■ **Task item**:
Would you reproduce the entries exactly, including every line?

■ **Dataset records**:
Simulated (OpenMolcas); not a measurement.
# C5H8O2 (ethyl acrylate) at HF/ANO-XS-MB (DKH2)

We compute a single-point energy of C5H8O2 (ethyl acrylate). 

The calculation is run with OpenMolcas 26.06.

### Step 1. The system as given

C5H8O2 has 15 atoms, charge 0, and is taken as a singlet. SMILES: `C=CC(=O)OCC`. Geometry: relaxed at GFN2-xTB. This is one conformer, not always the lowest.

■ **Response area**:
Simulated (OpenMolcas); not a measurement.
# C5H8O2 (ethyl acrylate) at HF/ANO-XS-MB (DKH2)

We compute a single-point energy of C5H8O2 (ethyl acrylate). 

The calculation is run with OpenMolcas 26.06.

### Step 1. The system as given

C5H8O2 has 15 atoms, charge 0, and is taken as a singlet. SMILES: `C=CC(=O)OCC`. Geometry: relaxed at GFN2-xTB. This is one conformer, not always the lowest.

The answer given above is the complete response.